The data:
####

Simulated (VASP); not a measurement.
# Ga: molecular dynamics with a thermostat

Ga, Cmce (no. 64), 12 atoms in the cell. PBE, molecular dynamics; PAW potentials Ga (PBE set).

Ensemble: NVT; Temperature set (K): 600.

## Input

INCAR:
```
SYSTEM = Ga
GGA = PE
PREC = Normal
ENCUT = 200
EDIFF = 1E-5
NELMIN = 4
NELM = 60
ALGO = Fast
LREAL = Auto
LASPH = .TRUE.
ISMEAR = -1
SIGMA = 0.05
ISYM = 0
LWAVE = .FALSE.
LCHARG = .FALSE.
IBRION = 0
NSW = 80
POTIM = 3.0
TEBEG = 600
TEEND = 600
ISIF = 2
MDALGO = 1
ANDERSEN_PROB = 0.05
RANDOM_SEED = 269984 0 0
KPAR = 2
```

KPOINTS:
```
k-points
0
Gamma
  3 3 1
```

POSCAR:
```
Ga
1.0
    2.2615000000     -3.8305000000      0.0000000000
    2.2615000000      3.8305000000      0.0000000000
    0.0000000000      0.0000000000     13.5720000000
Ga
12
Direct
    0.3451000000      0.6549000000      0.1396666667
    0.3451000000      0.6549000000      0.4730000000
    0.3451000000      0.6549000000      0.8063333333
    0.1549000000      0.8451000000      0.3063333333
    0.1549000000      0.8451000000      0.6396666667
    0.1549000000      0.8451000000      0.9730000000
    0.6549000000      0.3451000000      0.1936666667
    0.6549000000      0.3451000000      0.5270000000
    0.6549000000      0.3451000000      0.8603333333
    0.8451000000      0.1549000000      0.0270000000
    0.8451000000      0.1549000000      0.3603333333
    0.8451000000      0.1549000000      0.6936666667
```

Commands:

####

Exercise:
Output the listing in full. Leave every line unchanged.

Written reply:
Simulated (VASP); not a measurement.
# Ga: molecular dynamics with a thermostat

Ga, Cmce (no. 64), 12 atoms in the cell. PBE, molecular dynamics; PAW potentials Ga (PBE set).

Ensemble: NVT; Temperature set (K): 600.

## Input

INCAR:
```
SYSTEM = Ga
GGA = PE
PREC = Normal
ENCUT = 200
EDIFF = 1E-5
NELMIN = 4
NELM = 60
ALGO = Fast
LREAL = Auto
LASPH = .TRUE.
ISMEAR = -1
SIGMA = 0.05
ISYM = 0
LWAVE = .FALSE.
LCHARG = .FALSE.
IBRION = 0
NSW = 80
POTIM = 3.0
TEBEG = 600
TEEND = 600
ISIF = 2
MDALGO = 1
ANDERSEN_PROB = 0.05
RANDOM_SEED = 269984 0 0
KPAR = 2
```

KPOINTS:
```
k-points
0
Gamma
  3 3 1
```

POSCAR:
```
Ga
1.0
    2.2615000000     -3.8305000000      0.0000000000
    2.2615000000      3.8305000000      0.0000000000
    0.0000000000      0.0000000000     13.5720000000
Ga
12
Direct
    0.3451000000      0.6549000000      0.1396666667
    0.3451000000      0.6549000000      0.4730000000
    0.3451000000      0.6549000000      0.8063333333
    0.1549000000      0.8451000000      0.3063333333
    0.1549000000      0.8451000000      0.6396666667
    0.1549000000      0.8451000000      0.9730000000
    0.6549000000      0.3451000000      0.1936666667
    0.6549000000      0.3451000000      0.5270000000
    0.6549000000      0.3451000000      0.8603333333
    0.8451000000      0.1549000000      0.0270000000
    0.8451000000      0.1549000000      0.3603333333
    0.8451000000      0.1549000000      0.6936666667
```

Commands:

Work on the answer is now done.